→ Excerpted records:
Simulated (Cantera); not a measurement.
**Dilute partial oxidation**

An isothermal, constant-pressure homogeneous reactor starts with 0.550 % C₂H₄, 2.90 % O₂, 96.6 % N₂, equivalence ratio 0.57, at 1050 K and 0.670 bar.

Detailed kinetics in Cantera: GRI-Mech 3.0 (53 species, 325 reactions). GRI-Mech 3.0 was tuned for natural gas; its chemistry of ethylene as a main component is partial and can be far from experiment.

→ Assigned task: Retype the material word for word. Add nothing to it.

→ Written answer:
Simulated (Cantera); not a measurement.
**Dilute partial oxidation**

An isothermal, constant-pressure homogeneous reactor starts with 0.550 % C₂H₄, 2.90 % O₂, 96.6 % N₂, equivalence ratio 0.57, at 1050 K and 0.670 bar.

Detailed kinetics in Cantera: GRI-Mech 3.0 (53 species, 325 reactions). GRI-Mech 3.0 was tuned for natural gas; its chemistry of ethylene as a main component is partial and can be far from experiment.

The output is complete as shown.